▶ Brief
Copy every entry. Do not alter a single word.

▶ Stored data
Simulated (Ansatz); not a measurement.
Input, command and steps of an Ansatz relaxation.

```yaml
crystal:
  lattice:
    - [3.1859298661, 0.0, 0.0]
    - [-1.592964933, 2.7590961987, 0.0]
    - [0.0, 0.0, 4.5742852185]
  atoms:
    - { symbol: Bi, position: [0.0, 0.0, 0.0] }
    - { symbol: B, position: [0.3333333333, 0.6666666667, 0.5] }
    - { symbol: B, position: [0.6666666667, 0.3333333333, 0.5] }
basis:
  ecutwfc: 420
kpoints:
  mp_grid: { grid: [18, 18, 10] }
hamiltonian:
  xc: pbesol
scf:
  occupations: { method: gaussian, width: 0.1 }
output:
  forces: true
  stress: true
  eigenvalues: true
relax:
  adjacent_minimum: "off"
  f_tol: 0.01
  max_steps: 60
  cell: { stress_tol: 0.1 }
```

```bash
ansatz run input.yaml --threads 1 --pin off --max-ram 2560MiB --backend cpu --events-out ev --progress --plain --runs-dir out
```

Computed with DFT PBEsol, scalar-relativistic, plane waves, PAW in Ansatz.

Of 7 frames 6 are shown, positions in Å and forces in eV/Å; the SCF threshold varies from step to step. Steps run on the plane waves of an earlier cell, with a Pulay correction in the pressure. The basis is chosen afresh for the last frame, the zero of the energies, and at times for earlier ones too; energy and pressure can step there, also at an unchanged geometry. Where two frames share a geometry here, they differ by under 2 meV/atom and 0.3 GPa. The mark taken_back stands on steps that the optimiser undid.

▶ Answer area
Simulated (Ansatz); not a measurement.
Input, command and steps of an Ansatz relaxation.

```yaml
crystal:
  lattice:
    - [3.1859298661, 0.0, 0.0]
    - [-1.592964933, 2.7590961987, 0.0]
    - [0.0, 0.0, 4.5742852185]
  atoms:
    - { symbol: Bi, position: [0.0, 0.0, 0.0] }
    - { symbol: B, position: [0.3333333333, 0.6666666667, 0.5] }
    - { symbol: B, position: [0.6666666667, 0.3333333333, 0.5] }
basis:
  ecutwfc: 420
kpoints:
  mp_grid: { grid: [18, 18, 10] }
hamiltonian:
  xc: pbesol
scf:
  occupations: { method: gaussian, width: 0.1 }
output:
  forces: true
  stress: true
  eigenvalues: true
relax:
  adjacent_minimum: "off"
  f_tol: 0.01
  max_steps: 60
  cell: { stress_tol: 0.1 }
```

```bash
ansatz run input.yaml --threads 1 --pin off --max-ram 2560MiB --backend cpu --events-out ev --progress --plain --runs-dir out
```

Computed with DFT PBEsol, scalar-relativistic, plane waves, PAW in Ansatz.

Of 7 frames 6 are shown, positions in Å and forces in eV/Å; the SCF threshold varies from step to step. Steps run on the plane waves of an earlier cell, with a Pulay correction in the pressure. The basis is chosen afresh for the last frame, the zero of the energies, and at times for earlier ones too; energy and pressure can step there, also at an unchanged geometry. Where two frames share a geometry here, they differ by under 2 meV/atom and 0.3 GPa. The mark taken_back stands on steps that the optimiser undid.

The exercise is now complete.